--- Required action ---
From the listing below, retype exactly the line holding "10 | 5.69 |", the line holding "16 | 5.38 |", and the lines between them; skip everything else.

=== Section Start ===

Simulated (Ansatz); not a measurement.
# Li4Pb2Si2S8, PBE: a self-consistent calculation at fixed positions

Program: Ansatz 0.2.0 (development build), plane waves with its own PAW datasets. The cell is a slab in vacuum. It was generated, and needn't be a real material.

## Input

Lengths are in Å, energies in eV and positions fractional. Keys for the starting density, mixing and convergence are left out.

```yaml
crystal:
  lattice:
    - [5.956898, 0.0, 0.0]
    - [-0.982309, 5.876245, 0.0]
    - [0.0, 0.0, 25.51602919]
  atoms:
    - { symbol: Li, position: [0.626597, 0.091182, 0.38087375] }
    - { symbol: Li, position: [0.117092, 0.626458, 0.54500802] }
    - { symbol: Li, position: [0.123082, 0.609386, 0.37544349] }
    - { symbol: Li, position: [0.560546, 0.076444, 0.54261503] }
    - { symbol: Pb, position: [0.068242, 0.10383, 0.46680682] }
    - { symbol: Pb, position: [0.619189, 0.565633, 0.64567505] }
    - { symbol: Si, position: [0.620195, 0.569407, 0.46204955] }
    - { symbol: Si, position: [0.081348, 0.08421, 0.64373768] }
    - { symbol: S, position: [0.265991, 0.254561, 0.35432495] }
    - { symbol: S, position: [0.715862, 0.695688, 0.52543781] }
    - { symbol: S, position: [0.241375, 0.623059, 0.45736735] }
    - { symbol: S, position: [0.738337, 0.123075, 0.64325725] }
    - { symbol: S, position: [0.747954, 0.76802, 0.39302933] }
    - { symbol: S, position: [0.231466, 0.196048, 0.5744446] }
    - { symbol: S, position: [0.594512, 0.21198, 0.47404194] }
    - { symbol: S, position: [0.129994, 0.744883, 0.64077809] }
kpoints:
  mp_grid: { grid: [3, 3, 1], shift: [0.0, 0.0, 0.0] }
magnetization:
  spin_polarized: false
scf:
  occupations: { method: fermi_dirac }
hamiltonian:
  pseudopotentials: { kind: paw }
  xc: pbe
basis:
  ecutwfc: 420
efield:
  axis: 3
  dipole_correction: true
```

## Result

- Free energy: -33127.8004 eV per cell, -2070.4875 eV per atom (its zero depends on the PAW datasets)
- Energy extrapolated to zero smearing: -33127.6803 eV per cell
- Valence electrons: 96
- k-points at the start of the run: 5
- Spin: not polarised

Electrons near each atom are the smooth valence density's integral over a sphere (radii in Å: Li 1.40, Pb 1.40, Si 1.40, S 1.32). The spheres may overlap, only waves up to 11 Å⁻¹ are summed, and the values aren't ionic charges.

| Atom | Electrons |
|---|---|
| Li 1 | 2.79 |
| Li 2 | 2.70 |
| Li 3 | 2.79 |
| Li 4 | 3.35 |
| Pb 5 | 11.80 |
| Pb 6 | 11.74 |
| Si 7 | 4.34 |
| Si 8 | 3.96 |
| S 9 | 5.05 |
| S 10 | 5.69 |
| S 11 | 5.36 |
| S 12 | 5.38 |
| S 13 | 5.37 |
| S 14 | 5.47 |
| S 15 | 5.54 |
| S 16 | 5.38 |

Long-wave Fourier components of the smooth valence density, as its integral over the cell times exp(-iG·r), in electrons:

=== Section End ===

--- Written response ---
| S 10 | 5.69 |
| S 11 | 5.36 |
| S 12 | 5.38 |
| S 13 | 5.37 |
| S 14 | 5.47 |
| S 15 | 5.54 |
| S 16 | 5.38 |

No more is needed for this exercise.